> [Available data]
######

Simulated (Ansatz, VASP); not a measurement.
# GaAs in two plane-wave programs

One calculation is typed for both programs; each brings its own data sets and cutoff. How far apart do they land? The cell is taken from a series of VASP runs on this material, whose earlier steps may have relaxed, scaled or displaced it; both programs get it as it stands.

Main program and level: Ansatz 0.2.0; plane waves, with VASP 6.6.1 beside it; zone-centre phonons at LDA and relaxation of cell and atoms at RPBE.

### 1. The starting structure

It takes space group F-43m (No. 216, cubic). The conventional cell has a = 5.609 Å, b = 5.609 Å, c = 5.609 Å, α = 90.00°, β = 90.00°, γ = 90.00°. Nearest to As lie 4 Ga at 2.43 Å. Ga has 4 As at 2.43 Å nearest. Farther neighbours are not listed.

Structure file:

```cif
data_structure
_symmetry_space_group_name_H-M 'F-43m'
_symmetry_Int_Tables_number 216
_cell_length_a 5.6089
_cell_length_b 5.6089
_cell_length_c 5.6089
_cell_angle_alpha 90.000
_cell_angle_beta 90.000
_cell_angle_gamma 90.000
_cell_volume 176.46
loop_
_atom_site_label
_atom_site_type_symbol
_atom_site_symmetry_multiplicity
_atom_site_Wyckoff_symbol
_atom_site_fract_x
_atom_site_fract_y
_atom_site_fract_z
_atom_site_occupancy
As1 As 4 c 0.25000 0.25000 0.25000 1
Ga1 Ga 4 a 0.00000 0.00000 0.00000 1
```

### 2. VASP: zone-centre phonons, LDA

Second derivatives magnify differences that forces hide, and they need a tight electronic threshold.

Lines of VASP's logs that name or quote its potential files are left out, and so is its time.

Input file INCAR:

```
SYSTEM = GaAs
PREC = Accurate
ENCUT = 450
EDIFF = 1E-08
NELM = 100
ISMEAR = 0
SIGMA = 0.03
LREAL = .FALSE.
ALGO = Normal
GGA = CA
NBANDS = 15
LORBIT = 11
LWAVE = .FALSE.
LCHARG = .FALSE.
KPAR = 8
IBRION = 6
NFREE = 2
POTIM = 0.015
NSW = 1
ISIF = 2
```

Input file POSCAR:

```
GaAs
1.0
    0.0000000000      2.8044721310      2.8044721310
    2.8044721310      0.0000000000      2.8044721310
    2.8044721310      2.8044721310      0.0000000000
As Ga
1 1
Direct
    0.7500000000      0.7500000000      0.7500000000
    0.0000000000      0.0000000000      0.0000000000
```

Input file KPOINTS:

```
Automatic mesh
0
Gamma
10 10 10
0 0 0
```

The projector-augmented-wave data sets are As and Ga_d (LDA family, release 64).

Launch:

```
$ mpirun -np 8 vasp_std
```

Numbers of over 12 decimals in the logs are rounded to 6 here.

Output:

######

Verbatim output is expected for the lines from the start of the data to the line in which "### 1. The starting structure" appears, both included.

Simulated (Ansatz, VASP); not a measurement.
# GaAs in two plane-wave programs

One calculation is typed for both programs; each brings its own data sets and cutoff. How far apart do they land? The cell is taken from a series of VASP runs on this material, whose earlier steps may have relaxed, scaled or displaced it; both programs get it as it stands.

Main program and level: Ansatz 0.2.0; plane waves, with VASP 6.6.1 beside it; zone-centre phonons at LDA and relaxation of cell and atoms at RPBE.

### 1. The starting structure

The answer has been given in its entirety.